ASSIGNED TASK >> The required output consists solely of the lines from the top of the listing through the line containing "# Yb2B2O6, PBE", transcribed exactly.

DATA UNDER STUDY >>
+++
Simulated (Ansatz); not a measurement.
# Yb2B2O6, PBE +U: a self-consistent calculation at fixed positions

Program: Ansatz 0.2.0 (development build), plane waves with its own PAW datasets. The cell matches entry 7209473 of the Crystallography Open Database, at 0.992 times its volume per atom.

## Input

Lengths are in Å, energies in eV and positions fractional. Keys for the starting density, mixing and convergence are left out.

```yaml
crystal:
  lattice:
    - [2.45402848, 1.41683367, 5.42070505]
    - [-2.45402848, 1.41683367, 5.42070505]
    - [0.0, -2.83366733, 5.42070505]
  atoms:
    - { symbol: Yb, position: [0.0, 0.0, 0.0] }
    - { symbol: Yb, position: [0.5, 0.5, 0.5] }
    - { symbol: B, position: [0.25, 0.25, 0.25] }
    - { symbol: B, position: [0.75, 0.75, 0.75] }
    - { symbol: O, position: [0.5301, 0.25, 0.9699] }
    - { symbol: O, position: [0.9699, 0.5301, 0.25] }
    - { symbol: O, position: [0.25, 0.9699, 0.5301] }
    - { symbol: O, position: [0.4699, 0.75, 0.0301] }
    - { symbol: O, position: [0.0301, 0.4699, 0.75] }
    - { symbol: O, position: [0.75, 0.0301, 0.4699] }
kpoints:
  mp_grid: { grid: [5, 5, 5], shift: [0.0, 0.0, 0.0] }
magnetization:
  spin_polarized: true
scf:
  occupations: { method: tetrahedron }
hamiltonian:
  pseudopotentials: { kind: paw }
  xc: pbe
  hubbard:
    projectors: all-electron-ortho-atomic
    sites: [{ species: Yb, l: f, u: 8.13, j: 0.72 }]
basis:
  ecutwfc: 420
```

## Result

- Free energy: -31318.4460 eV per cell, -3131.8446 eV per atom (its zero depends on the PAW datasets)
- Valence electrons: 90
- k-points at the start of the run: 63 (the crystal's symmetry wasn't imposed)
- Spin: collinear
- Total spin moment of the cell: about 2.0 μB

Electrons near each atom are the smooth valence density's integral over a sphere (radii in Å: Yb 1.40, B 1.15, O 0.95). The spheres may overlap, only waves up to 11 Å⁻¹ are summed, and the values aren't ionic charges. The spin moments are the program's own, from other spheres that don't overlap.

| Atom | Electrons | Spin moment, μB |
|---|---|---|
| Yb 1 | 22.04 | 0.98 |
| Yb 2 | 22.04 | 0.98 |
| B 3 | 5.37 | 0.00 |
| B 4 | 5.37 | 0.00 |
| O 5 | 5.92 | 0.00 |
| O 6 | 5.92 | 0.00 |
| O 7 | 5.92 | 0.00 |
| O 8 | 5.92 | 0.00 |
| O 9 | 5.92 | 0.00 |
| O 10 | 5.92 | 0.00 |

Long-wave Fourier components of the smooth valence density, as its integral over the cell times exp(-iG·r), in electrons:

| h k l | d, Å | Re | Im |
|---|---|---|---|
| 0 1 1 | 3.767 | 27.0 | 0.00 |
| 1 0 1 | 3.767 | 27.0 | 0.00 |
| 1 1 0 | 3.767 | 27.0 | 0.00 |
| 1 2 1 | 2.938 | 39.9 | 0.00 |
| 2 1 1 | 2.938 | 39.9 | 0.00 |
+++

ANSWER AREA >>
Simulated (Ansatz); not a measurement.
# Yb2B2O6, PBE +U: a self-consistent calculation at fixed positions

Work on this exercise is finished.